= = =

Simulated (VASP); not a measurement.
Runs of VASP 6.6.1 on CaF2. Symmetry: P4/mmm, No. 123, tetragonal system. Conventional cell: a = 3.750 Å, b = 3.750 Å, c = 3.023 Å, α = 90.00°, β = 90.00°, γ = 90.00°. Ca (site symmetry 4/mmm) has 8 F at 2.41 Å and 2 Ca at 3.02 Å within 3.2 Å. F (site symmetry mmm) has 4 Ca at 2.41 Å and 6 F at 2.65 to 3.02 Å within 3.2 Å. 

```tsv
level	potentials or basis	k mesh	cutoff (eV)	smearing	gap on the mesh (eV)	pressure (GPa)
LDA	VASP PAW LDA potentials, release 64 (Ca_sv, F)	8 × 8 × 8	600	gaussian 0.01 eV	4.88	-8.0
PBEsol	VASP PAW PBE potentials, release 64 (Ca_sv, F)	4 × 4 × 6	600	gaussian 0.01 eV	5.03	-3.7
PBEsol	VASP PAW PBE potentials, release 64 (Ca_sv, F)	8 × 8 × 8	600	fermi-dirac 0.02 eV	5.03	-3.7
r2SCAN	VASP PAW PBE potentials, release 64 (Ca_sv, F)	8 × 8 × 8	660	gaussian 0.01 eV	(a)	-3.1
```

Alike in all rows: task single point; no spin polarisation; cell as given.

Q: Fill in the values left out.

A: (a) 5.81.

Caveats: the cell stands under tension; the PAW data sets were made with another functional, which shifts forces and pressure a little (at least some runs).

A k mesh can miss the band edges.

= = =

Reproduce the listing word for word from its first line up to and including the line with "Runs of VASP". Give no other lines.

Simulated (VASP); not a measurement.
Runs of VASP 6.6.1 on CaF2. Symmetry: P4/mmm, No. 123, tetragonal system. Conventional cell: a = 3.750 Å, b = 3.750 Å, c = 3.023 Å, α = 90.00°, β = 90.00°, γ = 90.00°. Ca (site symmetry 4/mmm) has 8 F at 2.41 Å and 2 Ca at 3.02 Å within 3.2 Å. F (site symmetry mmm) has 4 Ca at 2.41 Å and 6 F at 2.65 to 3.02 Å within 3.2 Å. 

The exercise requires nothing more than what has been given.